• [Records supplied]
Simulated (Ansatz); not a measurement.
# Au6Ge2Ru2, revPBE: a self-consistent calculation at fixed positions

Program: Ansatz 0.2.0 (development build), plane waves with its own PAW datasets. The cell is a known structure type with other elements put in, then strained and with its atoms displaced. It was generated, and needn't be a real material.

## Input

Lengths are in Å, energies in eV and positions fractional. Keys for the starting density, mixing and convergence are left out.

• [Work order]
Write the data out again. Match it word for word.

• [Expected answer]
Simulated (Ansatz); not a measurement.
# Au6Ge2Ru2, revPBE: a self-consistent calculation at fixed positions

Program: Ansatz 0.2.0 (development build), plane waves with its own PAW datasets. The cell is a known structure type with other elements put in, then strained and with its atoms displaced. It was generated, and needn't be a real material.

## Input

Lengths are in Å, energies in eV and positions fractional. Keys for the starting density, mixing and convergence are left out.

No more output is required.